--------

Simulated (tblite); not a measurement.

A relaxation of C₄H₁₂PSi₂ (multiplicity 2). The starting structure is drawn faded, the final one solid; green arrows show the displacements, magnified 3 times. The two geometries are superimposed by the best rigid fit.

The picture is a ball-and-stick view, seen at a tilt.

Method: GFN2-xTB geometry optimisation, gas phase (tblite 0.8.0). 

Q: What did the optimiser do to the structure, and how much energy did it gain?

--------

## Required action
Give the data again. Keep every line identical.

## Written solution
Simulated (tblite); not a measurement.

A relaxation of C₄H₁₂PSi₂ (multiplicity 2). The starting structure is drawn faded, the final one solid; green arrows show the displacements, magnified 3 times. The two geometries are superimposed by the best rigid fit.

The picture is a ball-and-stick view, seen at a tilt.

Method: GFN2-xTB geometry optimisation, gas phase (tblite 0.8.0). 

Q: What did the optimiser do to the structure, and how much energy did it gain?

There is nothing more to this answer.